[DATASET — start]

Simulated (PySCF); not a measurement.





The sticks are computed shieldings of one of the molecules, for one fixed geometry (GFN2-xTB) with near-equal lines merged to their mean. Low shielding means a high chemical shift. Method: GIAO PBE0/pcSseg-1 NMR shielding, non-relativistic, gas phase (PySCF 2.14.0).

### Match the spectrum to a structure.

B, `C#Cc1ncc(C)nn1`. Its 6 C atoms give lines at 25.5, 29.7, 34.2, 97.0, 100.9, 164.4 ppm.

[DATASET — finish]

• _ASSIGNMENT_
Word for word, output the lines of the data from its first line through the line where "### Match the spectrum to a structure." appears, and stop there.

• _YOUR RESPONSE_
Simulated (PySCF); not a measurement.





The sticks are computed shieldings of one of the molecules, for one fixed geometry (GFN2-xTB) with near-equal lines merged to their mean. Low shielding means a high chemical shift. Method: GIAO PBE0/pcSseg-1 NMR shielding, non-relativistic, gas phase (PySCF 2.14.0).

### Match the spectrum to a structure.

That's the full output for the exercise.